**GIVEN RECORDS**.
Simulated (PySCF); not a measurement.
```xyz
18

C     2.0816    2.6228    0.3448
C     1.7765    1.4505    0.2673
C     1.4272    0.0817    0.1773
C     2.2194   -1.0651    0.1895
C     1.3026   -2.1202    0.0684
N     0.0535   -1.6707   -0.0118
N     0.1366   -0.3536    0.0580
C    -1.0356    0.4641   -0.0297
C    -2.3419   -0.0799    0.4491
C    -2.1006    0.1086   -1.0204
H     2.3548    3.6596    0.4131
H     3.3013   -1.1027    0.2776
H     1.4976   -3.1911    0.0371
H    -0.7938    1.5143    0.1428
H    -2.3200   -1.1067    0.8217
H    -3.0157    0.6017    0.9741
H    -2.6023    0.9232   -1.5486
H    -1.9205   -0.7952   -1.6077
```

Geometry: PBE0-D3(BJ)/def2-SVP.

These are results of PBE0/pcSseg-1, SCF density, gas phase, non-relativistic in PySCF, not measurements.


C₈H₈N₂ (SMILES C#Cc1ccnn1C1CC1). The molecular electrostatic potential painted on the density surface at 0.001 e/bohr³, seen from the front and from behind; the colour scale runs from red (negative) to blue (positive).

**ACTION ITEM**.
Word for word, every record must be given again.

**TASK SOLUTION**.
Simulated (PySCF); not a measurement.
```xyz
18

C     2.0816    2.6228    0.3448
C     1.7765    1.4505    0.2673
C     1.4272    0.0817    0.1773
C     2.2194   -1.0651    0.1895
C     1.3026   -2.1202    0.0684
N     0.0535   -1.6707   -0.0118
N     0.1366   -0.3536    0.0580
C    -1.0356    0.4641   -0.0297
C    -2.3419   -0.0799    0.4491
C    -2.1006    0.1086   -1.0204
H     2.3548    3.6596    0.4131
H     3.3013   -1.1027    0.2776
H     1.4976   -3.1911    0.0371
H    -0.7938    1.5143    0.1428
H    -2.3200   -1.1067    0.8217
H    -3.0157    0.6017    0.9741
H    -2.6023    0.9232   -1.5486
H    -1.9205   -0.7952   -1.6077
```

Geometry: PBE0-D3(BJ)/def2-SVP.

These are results of PBE0/pcSseg-1, SCF density, gas phase, non-relativistic in PySCF, not measurements.


C₈H₈N₂ (SMILES C#Cc1ccnn1C1CC1). The molecular electrostatic potential painted on the density surface at 0.001 e/bohr³, seen from the front and from behind; the colour scale runs from red (negative) to blue (positive).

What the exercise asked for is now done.